:::
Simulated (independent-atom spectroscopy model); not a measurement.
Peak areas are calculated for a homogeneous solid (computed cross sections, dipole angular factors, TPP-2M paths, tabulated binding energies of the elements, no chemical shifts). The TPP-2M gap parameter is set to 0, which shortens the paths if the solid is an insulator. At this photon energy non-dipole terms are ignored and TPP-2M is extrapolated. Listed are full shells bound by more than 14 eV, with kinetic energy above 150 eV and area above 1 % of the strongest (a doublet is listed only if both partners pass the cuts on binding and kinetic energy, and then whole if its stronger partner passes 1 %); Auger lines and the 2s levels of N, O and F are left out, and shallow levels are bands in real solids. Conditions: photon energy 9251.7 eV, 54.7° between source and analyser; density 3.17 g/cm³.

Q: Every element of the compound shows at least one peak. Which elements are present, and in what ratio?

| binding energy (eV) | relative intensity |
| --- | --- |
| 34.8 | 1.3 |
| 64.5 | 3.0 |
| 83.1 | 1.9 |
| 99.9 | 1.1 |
:::

**WORK INSTRUCTION**
Return every record in full, word for word.

**PROBLEM SOLUTION**
Simulated (independent-atom spectroscopy model); not a measurement.
Peak areas are calculated for a homogeneous solid (computed cross sections, dipole angular factors, TPP-2M paths, tabulated binding energies of the elements, no chemical shifts). The TPP-2M gap parameter is set to 0, which shortens the paths if the solid is an insulator. At this photon energy non-dipole terms are ignored and TPP-2M is extrapolated. Listed are full shells bound by more than 14 eV, with kinetic energy above 150 eV and area above 1 % of the strongest (a doublet is listed only if both partners pass the cuts on binding and kinetic energy, and then whole if its stronger partner passes 1 %); Auger lines and the 2s levels of N, O and F are left out, and shallow levels are bands in real solids. Conditions: photon energy 9251.7 eV, 54.7° between source and analyser; density 3.17 g/cm³.

Q: Every element of the compound shows at least one peak. Which elements are present, and in what ratio?

| binding energy (eV) | relative intensity |
| --- | --- |
| 34.8 | 1.3 |
| 64.5 | 3.0 |
| 83.1 | 1.9 |
| 99.9 | 1.1 |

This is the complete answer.